# Task item:
Output each entry exactly; skip nothing.

# Information shown:
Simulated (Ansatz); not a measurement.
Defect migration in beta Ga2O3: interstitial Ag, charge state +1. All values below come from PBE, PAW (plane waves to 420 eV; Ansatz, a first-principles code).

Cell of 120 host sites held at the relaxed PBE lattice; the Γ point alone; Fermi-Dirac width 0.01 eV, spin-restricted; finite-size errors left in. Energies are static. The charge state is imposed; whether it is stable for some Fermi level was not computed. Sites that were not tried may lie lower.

# Response box:
Simulated (Ansatz); not a measurement.
Defect migration in beta Ga2O3: interstitial Ag, charge state +1. All values below come from PBE, PAW (plane waves to 420 eV; Ansatz, a first-principles code).

Cell of 120 host sites held at the relaxed PBE lattice; the Γ point alone; Fermi-Dirac width 0.01 eV, spin-restricted; finite-size errors left in. Energies are static. The charge state is imposed; whether it is stable for some Fermi level was not computed. Sites that were not tried may lie lower.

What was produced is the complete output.